In exact form, please repeat the records from their opening line down to the line with "Moments meant for", including that line.

*-*-*
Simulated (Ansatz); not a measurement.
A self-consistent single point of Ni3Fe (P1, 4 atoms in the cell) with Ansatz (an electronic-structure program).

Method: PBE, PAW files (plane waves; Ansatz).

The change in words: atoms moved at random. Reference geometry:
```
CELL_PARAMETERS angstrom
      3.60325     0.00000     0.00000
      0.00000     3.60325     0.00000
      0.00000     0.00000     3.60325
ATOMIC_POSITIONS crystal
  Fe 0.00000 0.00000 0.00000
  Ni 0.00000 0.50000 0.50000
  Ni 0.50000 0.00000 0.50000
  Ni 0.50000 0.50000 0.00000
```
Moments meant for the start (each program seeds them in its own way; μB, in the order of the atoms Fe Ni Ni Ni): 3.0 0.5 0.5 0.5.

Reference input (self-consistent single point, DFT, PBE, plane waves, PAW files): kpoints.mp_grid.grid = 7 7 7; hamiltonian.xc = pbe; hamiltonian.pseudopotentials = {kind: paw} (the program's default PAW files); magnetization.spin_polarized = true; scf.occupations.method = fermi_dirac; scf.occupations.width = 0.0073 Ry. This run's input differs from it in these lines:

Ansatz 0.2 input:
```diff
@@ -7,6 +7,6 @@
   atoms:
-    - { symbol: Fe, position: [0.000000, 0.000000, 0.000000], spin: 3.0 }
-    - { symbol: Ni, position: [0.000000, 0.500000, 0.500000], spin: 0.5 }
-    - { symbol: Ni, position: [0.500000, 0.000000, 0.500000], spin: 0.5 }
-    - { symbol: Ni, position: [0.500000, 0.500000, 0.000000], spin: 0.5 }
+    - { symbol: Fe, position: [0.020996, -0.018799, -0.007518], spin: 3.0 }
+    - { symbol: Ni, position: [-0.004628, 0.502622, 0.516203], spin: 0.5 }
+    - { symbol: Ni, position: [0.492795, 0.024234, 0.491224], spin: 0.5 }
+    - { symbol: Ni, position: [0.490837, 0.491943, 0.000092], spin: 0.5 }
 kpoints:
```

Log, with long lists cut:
*-*-*

> **Response area**:
Simulated (Ansatz); not a measurement.
A self-consistent single point of Ni3Fe (P1, 4 atoms in the cell) with Ansatz (an electronic-structure program).

Method: PBE, PAW files (plane waves; Ansatz).

The change in words: atoms moved at random. Reference geometry:
```
CELL_PARAMETERS angstrom
      3.60325     0.00000     0.00000
      0.00000     3.60325     0.00000
      0.00000     0.00000     3.60325
ATOMIC_POSITIONS crystal
  Fe 0.00000 0.00000 0.00000
  Ni 0.00000 0.50000 0.50000
  Ni 0.50000 0.00000 0.50000
  Ni 0.50000 0.50000 0.00000
```
Moments meant for the start (each program seeds them in its own way; μB, in the order of the atoms Fe Ni Ni Ni): 3.0 0.5 0.5 0.5.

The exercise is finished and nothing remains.